Would you please transcribe, exactly as written, the lines of the entries below starting at the one that holds "Two geometries of" and ending at the one that holds "the lower energy?", both included?

◇ ◇ ◇ ◇

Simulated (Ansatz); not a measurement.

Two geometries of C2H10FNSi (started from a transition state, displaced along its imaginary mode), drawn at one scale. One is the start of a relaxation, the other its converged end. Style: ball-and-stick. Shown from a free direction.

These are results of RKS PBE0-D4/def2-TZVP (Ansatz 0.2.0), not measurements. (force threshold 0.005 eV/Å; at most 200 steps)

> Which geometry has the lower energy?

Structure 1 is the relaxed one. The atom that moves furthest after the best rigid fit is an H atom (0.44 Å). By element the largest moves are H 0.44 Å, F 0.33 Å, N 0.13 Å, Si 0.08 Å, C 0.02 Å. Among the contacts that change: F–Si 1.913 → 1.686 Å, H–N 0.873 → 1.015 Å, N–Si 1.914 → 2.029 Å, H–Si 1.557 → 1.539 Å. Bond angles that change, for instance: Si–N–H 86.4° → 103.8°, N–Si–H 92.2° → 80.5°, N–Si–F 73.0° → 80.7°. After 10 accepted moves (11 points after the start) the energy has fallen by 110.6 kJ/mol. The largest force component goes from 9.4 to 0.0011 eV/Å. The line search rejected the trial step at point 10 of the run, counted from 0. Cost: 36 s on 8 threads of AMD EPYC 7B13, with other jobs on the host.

◇ ◇ ◇ ◇

**TASK RESULT**.
Two geometries of C2H10FNSi (started from a transition state, displaced along its imaginary mode), drawn at one scale. One is the start of a relaxation, the other its converged end. Style: ball-and-stick. Shown from a free direction.

These are results of RKS PBE0-D4/def2-TZVP (Ansatz 0.2.0), not measurements. (force threshold 0.005 eV/Å; at most 200 steps)

> Which geometry has the lower energy?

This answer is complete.